· · ·

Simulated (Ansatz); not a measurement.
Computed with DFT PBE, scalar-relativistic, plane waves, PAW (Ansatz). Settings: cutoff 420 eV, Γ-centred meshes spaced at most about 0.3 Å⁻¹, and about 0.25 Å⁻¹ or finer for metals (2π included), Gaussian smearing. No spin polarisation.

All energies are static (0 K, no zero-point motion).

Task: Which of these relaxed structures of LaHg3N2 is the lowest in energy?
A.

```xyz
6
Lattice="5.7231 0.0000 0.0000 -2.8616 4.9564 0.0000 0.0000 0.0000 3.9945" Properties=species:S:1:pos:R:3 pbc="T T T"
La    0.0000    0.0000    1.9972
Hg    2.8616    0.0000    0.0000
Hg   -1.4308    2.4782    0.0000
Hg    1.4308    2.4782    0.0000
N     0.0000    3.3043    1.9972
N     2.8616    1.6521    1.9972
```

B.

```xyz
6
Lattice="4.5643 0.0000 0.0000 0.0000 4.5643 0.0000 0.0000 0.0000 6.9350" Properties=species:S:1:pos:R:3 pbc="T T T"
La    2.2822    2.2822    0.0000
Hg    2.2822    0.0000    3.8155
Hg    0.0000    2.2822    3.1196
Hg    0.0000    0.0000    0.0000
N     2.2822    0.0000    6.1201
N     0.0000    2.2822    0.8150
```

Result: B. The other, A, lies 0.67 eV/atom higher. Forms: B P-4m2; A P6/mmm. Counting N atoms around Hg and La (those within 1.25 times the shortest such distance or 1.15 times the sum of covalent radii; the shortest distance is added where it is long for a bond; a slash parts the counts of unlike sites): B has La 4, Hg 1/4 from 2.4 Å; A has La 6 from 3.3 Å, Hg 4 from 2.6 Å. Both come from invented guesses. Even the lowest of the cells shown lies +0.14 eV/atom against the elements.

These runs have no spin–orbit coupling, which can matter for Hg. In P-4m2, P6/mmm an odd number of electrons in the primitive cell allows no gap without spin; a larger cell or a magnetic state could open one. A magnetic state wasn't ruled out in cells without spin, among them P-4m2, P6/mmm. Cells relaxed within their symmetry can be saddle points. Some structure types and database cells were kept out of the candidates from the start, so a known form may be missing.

· · ·

* [WORK ITEM]
Reproduce, please, the lines of the material from its first line down to the line containing "All energies are", keeping both ends and nothing beyond them.

* [WRITTEN ANSWER]
Simulated (Ansatz); not a measurement.
Computed with DFT PBE, scalar-relativistic, plane waves, PAW (Ansatz). Settings: cutoff 420 eV, Γ-centred meshes spaced at most about 0.3 Å⁻¹, and about 0.25 Å⁻¹ or finer for metals (2π included), Gaussian smearing. No spin polarisation.

All energies are static (0 K, no zero-point motion).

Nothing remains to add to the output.